* Work item
Your answer must be the lines of the entries below, exactly as written, from the first line through the line containing "## 1. The starting structure".

####################

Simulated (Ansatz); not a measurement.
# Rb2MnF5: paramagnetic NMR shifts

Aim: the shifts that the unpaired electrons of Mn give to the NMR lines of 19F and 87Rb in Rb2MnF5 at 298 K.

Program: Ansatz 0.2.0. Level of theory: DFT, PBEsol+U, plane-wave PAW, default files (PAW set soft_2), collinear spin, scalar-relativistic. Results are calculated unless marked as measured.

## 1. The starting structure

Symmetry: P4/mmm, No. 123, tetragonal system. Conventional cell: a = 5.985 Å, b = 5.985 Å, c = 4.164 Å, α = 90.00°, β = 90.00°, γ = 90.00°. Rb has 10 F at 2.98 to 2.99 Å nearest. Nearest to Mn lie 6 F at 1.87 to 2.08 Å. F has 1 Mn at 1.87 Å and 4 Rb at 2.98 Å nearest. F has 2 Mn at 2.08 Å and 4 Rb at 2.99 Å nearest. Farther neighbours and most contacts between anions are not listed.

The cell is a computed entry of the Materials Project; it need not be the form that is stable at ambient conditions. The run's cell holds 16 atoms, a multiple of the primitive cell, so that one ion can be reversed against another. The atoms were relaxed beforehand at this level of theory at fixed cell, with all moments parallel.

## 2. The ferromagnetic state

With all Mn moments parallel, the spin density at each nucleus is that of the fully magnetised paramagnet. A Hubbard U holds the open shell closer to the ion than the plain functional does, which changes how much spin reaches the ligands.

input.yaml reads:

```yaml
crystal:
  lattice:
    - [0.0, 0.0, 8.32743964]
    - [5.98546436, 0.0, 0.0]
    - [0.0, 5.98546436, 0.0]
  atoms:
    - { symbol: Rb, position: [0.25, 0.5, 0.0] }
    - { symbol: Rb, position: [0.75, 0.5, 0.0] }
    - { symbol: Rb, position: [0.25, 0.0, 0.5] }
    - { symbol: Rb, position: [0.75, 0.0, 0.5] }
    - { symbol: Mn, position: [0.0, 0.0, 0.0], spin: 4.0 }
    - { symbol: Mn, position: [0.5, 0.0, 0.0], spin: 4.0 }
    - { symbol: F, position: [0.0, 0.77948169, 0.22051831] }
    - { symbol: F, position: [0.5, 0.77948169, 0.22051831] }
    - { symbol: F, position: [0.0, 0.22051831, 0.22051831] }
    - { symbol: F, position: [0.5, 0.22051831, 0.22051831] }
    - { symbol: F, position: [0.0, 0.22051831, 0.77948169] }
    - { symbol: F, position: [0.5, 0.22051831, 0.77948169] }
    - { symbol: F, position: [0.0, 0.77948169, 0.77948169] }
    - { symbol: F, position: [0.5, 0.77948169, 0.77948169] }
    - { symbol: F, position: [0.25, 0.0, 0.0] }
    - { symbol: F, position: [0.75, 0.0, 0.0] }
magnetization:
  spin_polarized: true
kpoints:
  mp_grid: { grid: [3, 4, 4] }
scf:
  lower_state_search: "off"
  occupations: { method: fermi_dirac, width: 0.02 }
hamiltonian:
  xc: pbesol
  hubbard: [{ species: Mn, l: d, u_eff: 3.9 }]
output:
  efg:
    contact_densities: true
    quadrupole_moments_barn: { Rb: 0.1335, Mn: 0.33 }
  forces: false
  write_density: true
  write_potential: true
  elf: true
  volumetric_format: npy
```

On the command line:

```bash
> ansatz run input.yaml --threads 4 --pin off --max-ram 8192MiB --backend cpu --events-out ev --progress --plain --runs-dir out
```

####################

* Task result
Simulated (Ansatz); not a measurement.
# Rb2MnF5: paramagnetic NMR shifts

Aim: the shifts that the unpaired electrons of Mn give to the NMR lines of 19F and 87Rb in Rb2MnF5 at 298 K.

Program: Ansatz 0.2.0. Level of theory: DFT, PBEsol+U, plane-wave PAW, default files (PAW set soft_2), collinear spin, scalar-relativistic. Results are calculated unless marked as measured.

## 1. The starting structure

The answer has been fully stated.